**REQUIRED ACTION**
What is needed here is an exact repetition of the records below, beginning at the line that has "The relaxed host" and stopping after the line that has "Formation energy of".

=== Section Start ===
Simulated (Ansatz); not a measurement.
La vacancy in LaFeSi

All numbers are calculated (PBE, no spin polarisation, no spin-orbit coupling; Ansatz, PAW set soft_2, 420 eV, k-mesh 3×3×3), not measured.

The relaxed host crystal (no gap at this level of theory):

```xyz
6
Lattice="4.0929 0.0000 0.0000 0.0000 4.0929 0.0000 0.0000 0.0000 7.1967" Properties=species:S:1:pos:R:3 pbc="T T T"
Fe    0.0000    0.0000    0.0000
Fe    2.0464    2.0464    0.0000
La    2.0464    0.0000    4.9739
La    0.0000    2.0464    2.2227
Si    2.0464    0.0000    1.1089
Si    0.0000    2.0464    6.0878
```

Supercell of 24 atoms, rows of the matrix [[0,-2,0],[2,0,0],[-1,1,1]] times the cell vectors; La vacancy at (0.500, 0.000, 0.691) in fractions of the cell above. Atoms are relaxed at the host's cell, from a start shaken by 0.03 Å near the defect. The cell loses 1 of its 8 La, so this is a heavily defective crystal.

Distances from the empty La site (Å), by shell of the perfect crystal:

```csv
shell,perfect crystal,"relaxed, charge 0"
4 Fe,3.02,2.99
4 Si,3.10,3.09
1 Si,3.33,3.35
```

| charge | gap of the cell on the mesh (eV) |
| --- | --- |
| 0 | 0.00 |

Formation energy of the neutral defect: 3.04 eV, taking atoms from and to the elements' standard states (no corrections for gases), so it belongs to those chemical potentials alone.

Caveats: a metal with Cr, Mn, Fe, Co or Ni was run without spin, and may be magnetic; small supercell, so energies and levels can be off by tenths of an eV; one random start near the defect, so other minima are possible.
=== Section End ===

**EXERCISE RESPONSE**
The relaxed host crystal (no gap at this level of theory):

```xyz
6
Lattice="4.0929 0.0000 0.0000 0.0000 4.0929 0.0000 0.0000 0.0000 7.1967" Properties=species:S:1:pos:R:3 pbc="T T T"
Fe    0.0000    0.0000    0.0000
Fe    2.0464    2.0464    0.0000
La    2.0464    0.0000    4.9739
La    0.0000    2.0464    2.2227
Si    2.0464    0.0000    1.1089
Si    0.0000    2.0464    6.0878
```

Supercell of 24 atoms, rows of the matrix [[0,-2,0],[2,0,0],[-1,1,1]] times the cell vectors; La vacancy at (0.500, 0.000, 0.691) in fractions of the cell above. Atoms are relaxed at the host's cell, from a start shaken by 0.03 Å near the defect. The cell loses 1 of its 8 La, so this is a heavily defective crystal.

Distances from the empty La site (Å), by shell of the perfect crystal:

```csv
shell,perfect crystal,"relaxed, charge 0"
4 Fe,3.02,2.99
4 Si,3.10,3.09
1 Si,3.33,3.35
```

| charge | gap of the cell on the mesh (eV) |
| --- | --- |
| 0 | 0.00 |

Formation energy of the neutral defect: 3.04 eV, taking atoms from and to the elements' standard states (no corrections for gases), so it belongs to those chemical potentials alone.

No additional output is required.